Work order ▸
Copy out each line from the start of the material below until the line with "# NiV2Se4LuBi2O4Br, a", that line included.

Extracted material ▸
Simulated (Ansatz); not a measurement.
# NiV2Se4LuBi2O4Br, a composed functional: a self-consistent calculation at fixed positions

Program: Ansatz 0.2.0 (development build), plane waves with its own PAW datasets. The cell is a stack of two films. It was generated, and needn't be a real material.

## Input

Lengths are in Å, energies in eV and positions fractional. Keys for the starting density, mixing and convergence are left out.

Task result ▸
Simulated (Ansatz); not a measurement.
# NiV2Se4LuBi2O4Br, a composed functional: a self-consistent calculation at fixed positions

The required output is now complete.